* ACTIVITY
Set out exactly, line by line, the stretch of data below that begins at the line containing "The projector-augmented-wave data" and ends at the line containing "The steps of", with both ends kept.

□ □ □ □ □ □ □

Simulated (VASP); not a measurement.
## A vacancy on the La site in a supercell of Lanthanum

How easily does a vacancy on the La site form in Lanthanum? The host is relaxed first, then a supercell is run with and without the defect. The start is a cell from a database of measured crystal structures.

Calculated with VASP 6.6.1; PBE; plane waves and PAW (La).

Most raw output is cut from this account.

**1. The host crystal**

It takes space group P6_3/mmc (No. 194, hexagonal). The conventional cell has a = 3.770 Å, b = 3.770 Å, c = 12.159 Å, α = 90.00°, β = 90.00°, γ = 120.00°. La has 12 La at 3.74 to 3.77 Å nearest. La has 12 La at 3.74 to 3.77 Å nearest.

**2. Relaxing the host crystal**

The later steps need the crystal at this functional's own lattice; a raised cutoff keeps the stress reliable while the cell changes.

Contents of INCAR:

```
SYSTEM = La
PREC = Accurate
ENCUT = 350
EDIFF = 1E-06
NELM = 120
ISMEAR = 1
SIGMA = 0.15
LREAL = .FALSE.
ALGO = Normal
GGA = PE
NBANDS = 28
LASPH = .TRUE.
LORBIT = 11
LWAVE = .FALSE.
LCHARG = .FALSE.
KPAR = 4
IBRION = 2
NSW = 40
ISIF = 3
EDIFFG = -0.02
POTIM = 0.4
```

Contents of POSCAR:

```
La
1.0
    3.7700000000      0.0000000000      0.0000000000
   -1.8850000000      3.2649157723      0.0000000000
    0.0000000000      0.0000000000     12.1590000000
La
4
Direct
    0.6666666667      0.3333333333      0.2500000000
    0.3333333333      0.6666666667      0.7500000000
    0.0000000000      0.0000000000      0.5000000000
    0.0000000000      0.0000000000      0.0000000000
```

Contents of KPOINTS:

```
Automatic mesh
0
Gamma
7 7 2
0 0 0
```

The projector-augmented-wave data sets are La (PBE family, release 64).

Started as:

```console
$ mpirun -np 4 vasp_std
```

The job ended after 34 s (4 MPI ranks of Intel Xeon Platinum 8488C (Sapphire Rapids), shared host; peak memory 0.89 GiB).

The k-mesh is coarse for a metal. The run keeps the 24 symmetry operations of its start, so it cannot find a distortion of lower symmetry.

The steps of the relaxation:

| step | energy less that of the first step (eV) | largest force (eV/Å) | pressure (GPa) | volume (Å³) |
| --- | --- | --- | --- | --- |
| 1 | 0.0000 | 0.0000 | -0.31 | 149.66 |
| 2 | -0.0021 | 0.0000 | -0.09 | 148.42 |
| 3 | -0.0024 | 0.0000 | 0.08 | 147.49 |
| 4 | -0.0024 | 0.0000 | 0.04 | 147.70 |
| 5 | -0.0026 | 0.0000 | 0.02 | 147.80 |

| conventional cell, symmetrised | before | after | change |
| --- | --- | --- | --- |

□ □ □ □ □ □ □

* YOUR RESPONSE
The projector-augmented-wave data sets are La (PBE family, release 64).

Started as:

```console
$ mpirun -np 4 vasp_std
```

The job ended after 34 s (4 MPI ranks of Intel Xeon Platinum 8488C (Sapphire Rapids), shared host; peak memory 0.89 GiB).

The k-mesh is coarse for a metal. The run keeps the 24 symmetry operations of its start, so it cannot find a distortion of lower symmetry.

The steps of the relaxation:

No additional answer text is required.